Data provided:
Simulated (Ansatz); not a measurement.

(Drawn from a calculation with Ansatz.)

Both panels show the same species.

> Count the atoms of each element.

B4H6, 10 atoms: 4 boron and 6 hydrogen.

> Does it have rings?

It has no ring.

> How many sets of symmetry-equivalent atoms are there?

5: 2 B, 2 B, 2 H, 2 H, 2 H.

Work order: Set every entry down once more, exactly as written above.

Answer section:
Simulated (Ansatz); not a measurement.

(Drawn from a calculation with Ansatz.)

Both panels show the same species.

> Count the atoms of each element.

B4H6, 10 atoms: 4 boron and 6 hydrogen.

> Does it have rings?

It has no ring.

> How many sets of symmetry-equivalent atoms are there?

5: 2 B, 2 B, 2 H, 2 H, 2 H.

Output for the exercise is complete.